- - - - - - -
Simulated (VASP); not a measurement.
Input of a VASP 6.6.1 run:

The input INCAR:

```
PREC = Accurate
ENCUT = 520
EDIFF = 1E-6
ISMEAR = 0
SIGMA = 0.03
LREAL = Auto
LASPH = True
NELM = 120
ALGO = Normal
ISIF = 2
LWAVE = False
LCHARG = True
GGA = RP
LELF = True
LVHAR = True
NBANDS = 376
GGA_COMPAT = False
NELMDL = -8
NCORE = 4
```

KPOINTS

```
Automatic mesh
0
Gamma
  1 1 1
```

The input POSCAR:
- - - - - - -

• WORK ORDER: Repeat every line of the listing, word for word.

• EXPECTED ANSWER:
Simulated (VASP); not a measurement.
Input of a VASP 6.6.1 run:

The input INCAR:

```
PREC = Accurate
ENCUT = 520
EDIFF = 1E-6
ISMEAR = 0
SIGMA = 0.03
LREAL = Auto
LASPH = True
NELM = 120
ALGO = Normal
ISIF = 2
LWAVE = False
LCHARG = True
GGA = RP
LELF = True
LVHAR = True
NBANDS = 376
GGA_COMPAT = False
NELMDL = -8
NCORE = 4
```

KPOINTS

```
Automatic mesh
0
Gamma
  1 1 1
```

The input POSCAR:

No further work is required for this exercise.